____ DATA SECTION

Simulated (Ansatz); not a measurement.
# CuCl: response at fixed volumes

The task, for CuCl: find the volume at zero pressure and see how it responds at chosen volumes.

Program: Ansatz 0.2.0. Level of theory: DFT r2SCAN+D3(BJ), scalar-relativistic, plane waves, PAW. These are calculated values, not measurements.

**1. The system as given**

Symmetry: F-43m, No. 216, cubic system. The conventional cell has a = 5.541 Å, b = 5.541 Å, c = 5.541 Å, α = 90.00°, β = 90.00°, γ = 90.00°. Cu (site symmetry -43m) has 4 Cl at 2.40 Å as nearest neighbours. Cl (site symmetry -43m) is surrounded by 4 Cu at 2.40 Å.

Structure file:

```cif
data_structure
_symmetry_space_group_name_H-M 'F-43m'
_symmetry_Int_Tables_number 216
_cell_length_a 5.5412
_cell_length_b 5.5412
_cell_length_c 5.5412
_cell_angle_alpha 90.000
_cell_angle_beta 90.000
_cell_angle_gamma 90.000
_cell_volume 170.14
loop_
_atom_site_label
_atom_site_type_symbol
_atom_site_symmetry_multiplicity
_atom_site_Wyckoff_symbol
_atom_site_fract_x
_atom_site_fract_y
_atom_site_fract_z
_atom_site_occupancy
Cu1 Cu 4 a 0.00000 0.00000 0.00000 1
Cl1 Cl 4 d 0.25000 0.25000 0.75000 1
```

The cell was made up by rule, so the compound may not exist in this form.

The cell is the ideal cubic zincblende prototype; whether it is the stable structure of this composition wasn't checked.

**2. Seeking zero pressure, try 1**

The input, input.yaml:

________

▶ [WORK ITEM]:
Within the material above, the line with "Program: Ansatz 0.2.0." opens the range and the line with "pressure, try 1**" closes it; reproduce that range word for word.

▶ [TASK RESULT]:
Program: Ansatz 0.2.0. Level of theory: DFT r2SCAN+D3(BJ), scalar-relativistic, plane waves, PAW. These are calculated values, not measurements.

**1. The system as given**

Symmetry: F-43m, No. 216, cubic system. The conventional cell has a = 5.541 Å, b = 5.541 Å, c = 5.541 Å, α = 90.00°, β = 90.00°, γ = 90.00°. Cu (site symmetry -43m) has 4 Cl at 2.40 Å as nearest neighbours. Cl (site symmetry -43m) is surrounded by 4 Cu at 2.40 Å.

Structure file:

```cif
data_structure
_symmetry_space_group_name_H-M 'F-43m'
_symmetry_Int_Tables_number 216
_cell_length_a 5.5412
_cell_length_b 5.5412
_cell_length_c 5.5412
_cell_angle_alpha 90.000
_cell_angle_beta 90.000
_cell_angle_gamma 90.000
_cell_volume 170.14
loop_
_atom_site_label
_atom_site_type_symbol
_atom_site_symmetry_multiplicity
_atom_site_Wyckoff_symbol
_atom_site_fract_x
_atom_site_fract_y
_atom_site_fract_z
_atom_site_occupancy
Cu1 Cu 4 a 0.00000 0.00000 0.00000 1
Cl1 Cl 4 d 0.25000 0.25000 0.75000 1
```

The cell was made up by rule, so the compound may not exist in this form.

The cell is the ideal cubic zincblende prototype; whether it is the stable structure of this composition wasn't checked.

**2. Seeking zero pressure, try 1**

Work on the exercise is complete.